> WORK INSTRUCTION
Word for word, retype the first line of the records and every following line through the one containing "Starting point: PBE".

> GIVEN INFORMATION
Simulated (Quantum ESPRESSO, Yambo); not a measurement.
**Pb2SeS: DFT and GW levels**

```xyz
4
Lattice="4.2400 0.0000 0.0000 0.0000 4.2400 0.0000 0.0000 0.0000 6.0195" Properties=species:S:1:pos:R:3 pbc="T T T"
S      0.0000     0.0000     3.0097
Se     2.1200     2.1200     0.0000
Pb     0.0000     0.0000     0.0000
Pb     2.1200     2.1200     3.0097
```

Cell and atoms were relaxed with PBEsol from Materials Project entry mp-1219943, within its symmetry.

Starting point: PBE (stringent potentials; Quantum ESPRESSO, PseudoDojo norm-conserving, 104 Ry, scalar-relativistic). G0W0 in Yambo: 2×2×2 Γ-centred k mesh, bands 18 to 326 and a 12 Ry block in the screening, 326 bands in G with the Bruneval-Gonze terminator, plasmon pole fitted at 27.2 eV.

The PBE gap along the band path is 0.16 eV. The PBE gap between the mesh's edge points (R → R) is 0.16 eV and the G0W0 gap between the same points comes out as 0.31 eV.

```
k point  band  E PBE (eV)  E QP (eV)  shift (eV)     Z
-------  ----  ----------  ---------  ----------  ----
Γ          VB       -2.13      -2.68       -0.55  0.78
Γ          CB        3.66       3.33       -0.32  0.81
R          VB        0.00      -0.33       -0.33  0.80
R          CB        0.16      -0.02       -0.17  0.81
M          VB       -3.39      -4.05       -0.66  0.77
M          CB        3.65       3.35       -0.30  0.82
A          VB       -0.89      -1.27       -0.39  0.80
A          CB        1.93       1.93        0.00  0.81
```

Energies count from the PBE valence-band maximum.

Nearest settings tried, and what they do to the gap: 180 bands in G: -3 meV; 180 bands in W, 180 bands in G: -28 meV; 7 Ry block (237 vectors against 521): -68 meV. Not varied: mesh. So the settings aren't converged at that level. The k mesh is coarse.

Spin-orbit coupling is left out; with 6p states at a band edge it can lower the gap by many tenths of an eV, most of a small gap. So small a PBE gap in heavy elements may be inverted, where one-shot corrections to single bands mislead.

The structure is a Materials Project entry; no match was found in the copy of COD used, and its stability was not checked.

> ANSWER AREA
Simulated (Quantum ESPRESSO, Yambo); not a measurement.
**Pb2SeS: DFT and GW levels**

```xyz
4
Lattice="4.2400 0.0000 0.0000 0.0000 4.2400 0.0000 0.0000 0.0000 6.0195" Properties=species:S:1:pos:R:3 pbc="T T T"
S      0.0000     0.0000     3.0097
Se     2.1200     2.1200     0.0000
Pb     0.0000     0.0000     0.0000
Pb     2.1200     2.1200     3.0097
```

Cell and atoms were relaxed with PBEsol from Materials Project entry mp-1219943, within its symmetry.

Starting point: PBE (stringent potentials; Quantum ESPRESSO, PseudoDojo norm-conserving, 104 Ry, scalar-relativistic). G0W0 in Yambo: 2×2×2 Γ-centred k mesh, bands 18 to 326 and a 12 Ry block in the screening, 326 bands in G with the Bruneval-Gonze terminator, plasmon pole fitted at 27.2 eV.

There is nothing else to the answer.